▶ **Assigned task**: Among the records below, find the line that has "The molecule, with"; from there, give the lines again exactly, and stop after the line that has "Localised orbital locator".

▶ **Record excerpts**:

-=-=-=-=-

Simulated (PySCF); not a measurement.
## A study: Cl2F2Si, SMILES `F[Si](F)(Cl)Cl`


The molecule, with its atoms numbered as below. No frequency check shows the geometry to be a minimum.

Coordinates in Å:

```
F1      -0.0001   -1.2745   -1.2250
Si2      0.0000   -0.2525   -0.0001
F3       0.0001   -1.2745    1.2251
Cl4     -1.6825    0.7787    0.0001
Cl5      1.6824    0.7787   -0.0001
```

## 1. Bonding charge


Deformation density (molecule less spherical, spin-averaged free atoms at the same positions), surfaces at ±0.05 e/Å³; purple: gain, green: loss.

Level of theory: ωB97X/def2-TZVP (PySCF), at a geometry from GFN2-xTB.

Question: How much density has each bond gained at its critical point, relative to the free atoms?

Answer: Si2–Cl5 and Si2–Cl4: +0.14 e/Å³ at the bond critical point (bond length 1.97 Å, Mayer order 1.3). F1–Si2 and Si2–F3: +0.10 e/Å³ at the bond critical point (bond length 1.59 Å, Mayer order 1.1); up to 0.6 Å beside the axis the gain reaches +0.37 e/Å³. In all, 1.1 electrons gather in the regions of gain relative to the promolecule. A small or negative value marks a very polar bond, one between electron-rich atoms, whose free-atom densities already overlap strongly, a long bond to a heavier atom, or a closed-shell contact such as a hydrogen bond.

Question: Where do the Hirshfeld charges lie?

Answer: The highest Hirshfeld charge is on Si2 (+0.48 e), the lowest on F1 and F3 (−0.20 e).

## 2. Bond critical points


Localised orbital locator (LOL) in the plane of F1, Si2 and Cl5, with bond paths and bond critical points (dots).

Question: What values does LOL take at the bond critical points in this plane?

-=-=-=-=-

▶ **Exercise answer**:
The molecule, with its atoms numbered as below. No frequency check shows the geometry to be a minimum.

Coordinates in Å:

```
F1      -0.0001   -1.2745   -1.2250
Si2      0.0000   -0.2525   -0.0001
F3       0.0001   -1.2745    1.2251
Cl4     -1.6825    0.7787    0.0001
Cl5      1.6824    0.7787   -0.0001
```

## 1. Bonding charge


Deformation density (molecule less spherical, spin-averaged free atoms at the same positions), surfaces at ±0.05 e/Å³; purple: gain, green: loss.

Level of theory: ωB97X/def2-TZVP (PySCF), at a geometry from GFN2-xTB.

Question: How much density has each bond gained at its critical point, relative to the free atoms?

Answer: Si2–Cl5 and Si2–Cl4: +0.14 e/Å³ at the bond critical point (bond length 1.97 Å, Mayer order 1.3). F1–Si2 and Si2–F3: +0.10 e/Å³ at the bond critical point (bond length 1.59 Å, Mayer order 1.1); up to 0.6 Å beside the axis the gain reaches +0.37 e/Å³. In all, 1.1 electrons gather in the regions of gain relative to the promolecule. A small or negative value marks a very polar bond, one between electron-rich atoms, whose free-atom densities already overlap strongly, a long bond to a heavier atom, or a closed-shell contact such as a hydrogen bond.

Question: Where do the Hirshfeld charges lie?

Answer: The highest Hirshfeld charge is on Si2 (+0.48 e), the lowest on F1 and F3 (−0.20 e).

## 2. Bond critical points


Localised orbital locator (LOL) in the plane of F1, Si2 and Cl5, with bond paths and bond critical points (dots).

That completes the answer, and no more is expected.